Data extracts -

··········

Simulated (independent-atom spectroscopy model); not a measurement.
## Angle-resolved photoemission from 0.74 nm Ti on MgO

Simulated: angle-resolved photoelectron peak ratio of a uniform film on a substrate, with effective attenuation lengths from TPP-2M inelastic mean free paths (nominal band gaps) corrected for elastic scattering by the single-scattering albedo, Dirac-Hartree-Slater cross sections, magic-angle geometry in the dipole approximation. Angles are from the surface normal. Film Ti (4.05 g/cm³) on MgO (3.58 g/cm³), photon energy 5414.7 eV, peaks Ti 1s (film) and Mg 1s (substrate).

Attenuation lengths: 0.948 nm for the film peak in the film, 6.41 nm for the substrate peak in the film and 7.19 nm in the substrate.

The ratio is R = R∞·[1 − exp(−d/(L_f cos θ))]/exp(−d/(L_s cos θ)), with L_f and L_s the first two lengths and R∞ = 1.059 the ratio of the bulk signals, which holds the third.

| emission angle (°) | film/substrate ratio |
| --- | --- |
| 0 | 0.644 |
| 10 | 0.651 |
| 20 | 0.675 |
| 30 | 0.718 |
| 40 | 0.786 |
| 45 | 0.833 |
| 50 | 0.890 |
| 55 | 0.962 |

··········

Assigned task -
Using the entries above, quote each line verbatim from the first through the line that contains "Simulated: angle-resolved photoelectron".

Exercise answer -
Simulated (independent-atom spectroscopy model); not a measurement.
## Angle-resolved photoemission from 0.74 nm Ti on MgO

Simulated: angle-resolved photoelectron peak ratio of a uniform film on a substrate, with effective attenuation lengths from TPP-2M inelastic mean free paths (nominal band gaps) corrected for elastic scattering by the single-scattering albedo, Dirac-Hartree-Slater cross sections, magic-angle geometry in the dipole approximation. Angles are from the surface normal. Film Ti (4.05 g/cm³) on MgO (3.58 g/cm³), photon energy 5414.7 eV, peaks Ti 1s (film) and Mg 1s (substrate).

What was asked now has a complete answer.